DATA UNDER STUDY —

◆ ◆ ◆ ◆

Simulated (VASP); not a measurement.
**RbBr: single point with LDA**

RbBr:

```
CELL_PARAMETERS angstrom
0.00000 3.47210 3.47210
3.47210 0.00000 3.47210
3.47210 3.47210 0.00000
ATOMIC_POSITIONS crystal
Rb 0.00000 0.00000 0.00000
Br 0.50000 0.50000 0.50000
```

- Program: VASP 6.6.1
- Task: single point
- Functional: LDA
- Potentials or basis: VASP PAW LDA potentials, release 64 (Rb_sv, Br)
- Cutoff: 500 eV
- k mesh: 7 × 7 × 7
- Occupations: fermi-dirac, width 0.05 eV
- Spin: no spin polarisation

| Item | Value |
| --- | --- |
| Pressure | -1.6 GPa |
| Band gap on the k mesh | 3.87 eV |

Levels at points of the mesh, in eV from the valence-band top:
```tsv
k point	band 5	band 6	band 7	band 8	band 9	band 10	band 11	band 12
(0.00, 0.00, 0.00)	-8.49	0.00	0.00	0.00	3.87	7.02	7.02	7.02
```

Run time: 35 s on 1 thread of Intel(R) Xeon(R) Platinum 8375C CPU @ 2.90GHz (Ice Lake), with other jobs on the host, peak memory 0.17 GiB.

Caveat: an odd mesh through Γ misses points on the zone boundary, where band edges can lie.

◆ ◆ ◆ ◆

REQUIRED ACTION — Your answer should be the exact lines above from the one with "Levels at points" through the one with "Run time: 35", both included, and nothing besides.

RESPONSE BOX —
Levels at points of the mesh, in eV from the valence-band top:
```tsv
k point	band 5	band 6	band 7	band 8	band 9	band 10	band 11	band 12
(0.00, 0.00, 0.00)	-8.49	0.00	0.00	0.00	3.87	7.02	7.02	7.02
```

Run time: 35 s on 1 thread of Intel(R) Xeon(R) Platinum 8375C CPU @ 2.90GHz (Ice Lake), with other jobs on the host, peak memory 0.17 GiB.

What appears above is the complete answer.